## Assigned task
The result should be a verbatim copy of the whole listing.

[[ Material shown, beginning ]]

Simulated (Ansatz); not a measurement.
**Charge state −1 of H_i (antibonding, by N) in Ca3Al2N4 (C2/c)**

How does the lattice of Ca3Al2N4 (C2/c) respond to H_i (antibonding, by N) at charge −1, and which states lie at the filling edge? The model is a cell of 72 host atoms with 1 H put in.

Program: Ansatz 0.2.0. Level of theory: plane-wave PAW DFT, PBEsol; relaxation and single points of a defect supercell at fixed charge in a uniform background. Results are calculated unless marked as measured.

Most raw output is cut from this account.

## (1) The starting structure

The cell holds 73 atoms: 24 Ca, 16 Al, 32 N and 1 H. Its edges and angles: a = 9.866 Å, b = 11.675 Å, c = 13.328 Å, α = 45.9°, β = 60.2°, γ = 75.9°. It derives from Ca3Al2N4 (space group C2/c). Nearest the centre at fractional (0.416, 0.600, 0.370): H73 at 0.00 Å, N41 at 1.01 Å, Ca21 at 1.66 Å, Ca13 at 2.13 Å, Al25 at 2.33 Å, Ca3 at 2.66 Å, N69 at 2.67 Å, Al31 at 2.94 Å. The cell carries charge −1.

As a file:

[[ Material shown, end ]]

## Exercise answer
Simulated (Ansatz); not a measurement.
**Charge state −1 of H_i (antibonding, by N) in Ca3Al2N4 (C2/c)**

How does the lattice of Ca3Al2N4 (C2/c) respond to H_i (antibonding, by N) at charge −1, and which states lie at the filling edge? The model is a cell of 72 host atoms with 1 H put in.

Program: Ansatz 0.2.0. Level of theory: plane-wave PAW DFT, PBEsol; relaxation and single points of a defect supercell at fixed charge in a uniform background. Results are calculated unless marked as measured.

Most raw output is cut from this account.

## (1) The starting structure

The cell holds 73 atoms: 24 Ca, 16 Al, 32 N and 1 H. Its edges and angles: a = 9.866 Å, b = 11.675 Å, c = 13.328 Å, α = 45.9°, β = 60.2°, γ = 75.9°. It derives from Ca3Al2N4 (space group C2/c). Nearest the centre at fractional (0.416, 0.600, 0.370): H73 at 0.00 Å, N41 at 1.01 Å, Ca21 at 1.66 Å, Ca13 at 2.13 Å, Al25 at 2.33 Å, Ca3 at 2.66 Å, N69 at 2.67 Å, Al31 at 2.94 Å. The cell carries charge −1.

As a file:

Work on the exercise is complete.